DATASET EXCERPTS section start

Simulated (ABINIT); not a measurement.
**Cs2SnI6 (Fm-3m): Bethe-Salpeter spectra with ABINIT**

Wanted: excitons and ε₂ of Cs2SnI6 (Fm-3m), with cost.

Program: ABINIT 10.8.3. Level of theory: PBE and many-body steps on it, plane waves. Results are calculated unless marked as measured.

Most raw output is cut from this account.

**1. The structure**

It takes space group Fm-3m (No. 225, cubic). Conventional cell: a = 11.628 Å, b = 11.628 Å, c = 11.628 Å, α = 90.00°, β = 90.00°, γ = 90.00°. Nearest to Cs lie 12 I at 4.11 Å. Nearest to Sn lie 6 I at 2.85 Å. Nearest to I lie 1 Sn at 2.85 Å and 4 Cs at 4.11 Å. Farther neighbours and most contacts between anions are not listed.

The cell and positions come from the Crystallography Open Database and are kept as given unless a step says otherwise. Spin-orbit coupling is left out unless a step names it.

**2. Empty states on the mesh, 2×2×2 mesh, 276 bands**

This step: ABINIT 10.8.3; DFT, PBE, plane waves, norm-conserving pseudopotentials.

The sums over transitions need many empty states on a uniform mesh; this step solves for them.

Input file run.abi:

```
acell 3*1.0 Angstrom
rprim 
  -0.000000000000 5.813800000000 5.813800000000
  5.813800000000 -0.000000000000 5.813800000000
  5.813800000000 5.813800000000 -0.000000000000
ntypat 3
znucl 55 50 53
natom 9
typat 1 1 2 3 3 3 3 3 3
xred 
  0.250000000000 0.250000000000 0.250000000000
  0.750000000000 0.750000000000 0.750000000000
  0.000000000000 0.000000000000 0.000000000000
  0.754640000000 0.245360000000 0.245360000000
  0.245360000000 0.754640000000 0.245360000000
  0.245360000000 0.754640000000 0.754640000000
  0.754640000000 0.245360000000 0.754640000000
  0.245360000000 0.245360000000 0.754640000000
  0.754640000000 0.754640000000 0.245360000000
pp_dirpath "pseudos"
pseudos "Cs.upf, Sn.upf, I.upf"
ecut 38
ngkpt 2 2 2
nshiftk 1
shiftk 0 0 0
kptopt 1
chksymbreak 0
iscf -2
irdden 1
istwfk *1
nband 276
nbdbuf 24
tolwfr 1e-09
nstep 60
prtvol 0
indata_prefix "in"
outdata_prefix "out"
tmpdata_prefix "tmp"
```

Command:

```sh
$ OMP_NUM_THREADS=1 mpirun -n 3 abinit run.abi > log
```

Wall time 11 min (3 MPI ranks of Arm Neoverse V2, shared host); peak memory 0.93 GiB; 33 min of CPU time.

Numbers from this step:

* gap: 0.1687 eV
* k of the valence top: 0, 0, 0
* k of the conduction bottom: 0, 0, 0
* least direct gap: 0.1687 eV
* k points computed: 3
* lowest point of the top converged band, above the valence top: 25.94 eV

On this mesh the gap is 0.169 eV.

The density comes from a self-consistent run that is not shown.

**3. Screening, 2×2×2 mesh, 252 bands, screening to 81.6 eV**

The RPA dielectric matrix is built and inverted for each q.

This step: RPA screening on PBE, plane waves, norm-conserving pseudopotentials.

DATASET EXCERPTS section end

WORK INSTRUCTION –
The answer should contain only the lines from the first line of the entries through the line holding "mesh, 276 bands**", each exactly as written.

WRITTEN REPLY –
Simulated (ABINIT); not a measurement.
**Cs2SnI6 (Fm-3m): Bethe-Salpeter spectra with ABINIT**

Wanted: excitons and ε₂ of Cs2SnI6 (Fm-3m), with cost.

Program: ABINIT 10.8.3. Level of theory: PBE and many-body steps on it, plane waves. Results are calculated unless marked as measured.

Most raw output is cut from this account.

**1. The structure**

It takes space group Fm-3m (No. 225, cubic). Conventional cell: a = 11.628 Å, b = 11.628 Å, c = 11.628 Å, α = 90.00°, β = 90.00°, γ = 90.00°. Nearest to Cs lie 12 I at 4.11 Å. Nearest to Sn lie 6 I at 2.85 Å. Nearest to I lie 1 Sn at 2.85 Å and 4 Cs at 4.11 Å. Farther neighbours and most contacts between anions are not listed.

The cell and positions come from the Crystallography Open Database and are kept as given unless a step says otherwise. Spin-orbit coupling is left out unless a step names it.

**2. Empty states on the mesh, 2×2×2 mesh, 276 bands**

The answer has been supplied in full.